***
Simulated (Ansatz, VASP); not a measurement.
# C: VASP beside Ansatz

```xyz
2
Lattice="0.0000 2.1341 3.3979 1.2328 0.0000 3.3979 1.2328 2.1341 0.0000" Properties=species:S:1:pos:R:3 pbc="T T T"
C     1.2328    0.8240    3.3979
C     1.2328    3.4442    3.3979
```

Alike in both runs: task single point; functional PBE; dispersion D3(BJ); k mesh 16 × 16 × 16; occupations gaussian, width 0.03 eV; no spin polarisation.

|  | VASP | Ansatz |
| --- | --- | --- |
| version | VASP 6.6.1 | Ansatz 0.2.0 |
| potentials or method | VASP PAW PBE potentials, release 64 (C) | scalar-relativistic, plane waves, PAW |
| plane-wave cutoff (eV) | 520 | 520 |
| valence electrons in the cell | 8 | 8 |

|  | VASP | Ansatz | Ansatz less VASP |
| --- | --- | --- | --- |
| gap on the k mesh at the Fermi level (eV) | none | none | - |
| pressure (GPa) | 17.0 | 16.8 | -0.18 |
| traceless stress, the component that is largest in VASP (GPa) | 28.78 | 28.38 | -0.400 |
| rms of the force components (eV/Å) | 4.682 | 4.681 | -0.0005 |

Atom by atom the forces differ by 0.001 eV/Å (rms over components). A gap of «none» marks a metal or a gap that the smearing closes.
***

Brief: Once the line containing "4.681 | -0.0005 |" has been set down, nothing more is wanted; set down each line of the listing above up to it exactly, starting with the first.

Exercise response:
Simulated (Ansatz, VASP); not a measurement.
# C: VASP beside Ansatz

```xyz
2
Lattice="0.0000 2.1341 3.3979 1.2328 0.0000 3.3979 1.2328 2.1341 0.0000" Properties=species:S:1:pos:R:3 pbc="T T T"
C     1.2328    0.8240    3.3979
C     1.2328    3.4442    3.3979
```

Alike in both runs: task single point; functional PBE; dispersion D3(BJ); k mesh 16 × 16 × 16; occupations gaussian, width 0.03 eV; no spin polarisation.

|  | VASP | Ansatz |
| --- | --- | --- |
| version | VASP 6.6.1 | Ansatz 0.2.0 |
| potentials or method | VASP PAW PBE potentials, release 64 (C) | scalar-relativistic, plane waves, PAW |
| plane-wave cutoff (eV) | 520 | 520 |
| valence electrons in the cell | 8 | 8 |

|  | VASP | Ansatz | Ansatz less VASP |
| --- | --- | --- | --- |
| gap on the k mesh at the Fermi level (eV) | none | none | - |
| pressure (GPa) | 17.0 | 16.8 | -0.18 |
| traceless stress, the component that is largest in VASP (GPa) | 28.78 | 28.38 | -0.400 |
| rms of the force components (eV/Å) | 4.682 | 4.681 | -0.0005 |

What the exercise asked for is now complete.